[Opening Data to examine section]
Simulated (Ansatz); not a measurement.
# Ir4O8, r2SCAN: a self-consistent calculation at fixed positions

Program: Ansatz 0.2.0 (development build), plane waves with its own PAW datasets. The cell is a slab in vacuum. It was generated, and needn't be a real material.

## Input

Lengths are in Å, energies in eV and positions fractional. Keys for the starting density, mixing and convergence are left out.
[Closing Data to examine section]

> Work task: Each line of the data is to be written out again exactly.

> Written solution:
Simulated (Ansatz); not a measurement.
# Ir4O8, r2SCAN: a self-consistent calculation at fixed positions

Program: Ansatz 0.2.0 (development build), plane waves with its own PAW datasets. The cell is a slab in vacuum. It was generated, and needn't be a real material.

## Input

Lengths are in Å, energies in eV and positions fractional. Keys for the starting density, mixing and convergence are left out.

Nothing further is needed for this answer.